>>>>
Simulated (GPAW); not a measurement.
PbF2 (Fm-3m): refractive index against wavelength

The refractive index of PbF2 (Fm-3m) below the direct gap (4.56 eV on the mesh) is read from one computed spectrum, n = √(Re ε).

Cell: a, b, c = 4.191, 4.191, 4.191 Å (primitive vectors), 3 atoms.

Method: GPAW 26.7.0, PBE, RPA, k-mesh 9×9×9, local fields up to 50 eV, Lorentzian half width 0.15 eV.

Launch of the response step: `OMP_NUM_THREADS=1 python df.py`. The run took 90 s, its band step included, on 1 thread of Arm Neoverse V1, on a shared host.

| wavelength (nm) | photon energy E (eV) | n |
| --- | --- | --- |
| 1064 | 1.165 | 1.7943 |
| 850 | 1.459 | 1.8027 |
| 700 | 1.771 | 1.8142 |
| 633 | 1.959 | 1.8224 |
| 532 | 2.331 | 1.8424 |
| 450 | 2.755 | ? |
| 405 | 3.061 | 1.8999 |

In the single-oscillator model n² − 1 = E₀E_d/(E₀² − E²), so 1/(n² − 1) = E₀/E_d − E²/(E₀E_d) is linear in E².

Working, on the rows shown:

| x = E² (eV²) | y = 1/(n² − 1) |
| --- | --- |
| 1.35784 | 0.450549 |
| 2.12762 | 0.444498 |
<<<<

* BRIEF *
From the records above, copy only the lines starting with the line that holds "energy E (eV) | n |" and going on through the line that holds "1.35784 | 0.450549 |", exactly as written.

* TASK RESULT *
| wavelength (nm) | photon energy E (eV) | n |
| --- | --- | --- |
| 1064 | 1.165 | 1.7943 |
| 850 | 1.459 | 1.8027 |
| 700 | 1.771 | 1.8142 |
| 633 | 1.959 | 1.8224 |
| 532 | 2.331 | 1.8424 |
| 450 | 2.755 | ? |
| 405 | 3.061 | 1.8999 |

In the single-oscillator model n² − 1 = E₀E_d/(E₀² − E²), so 1/(n² − 1) = E₀/E_d − E²/(E₀E_d) is linear in E².

Working, on the rows shown:

| x = E² (eV²) | y = 1/(n² − 1) |
| --- | --- |
| 1.35784 | 0.450549 |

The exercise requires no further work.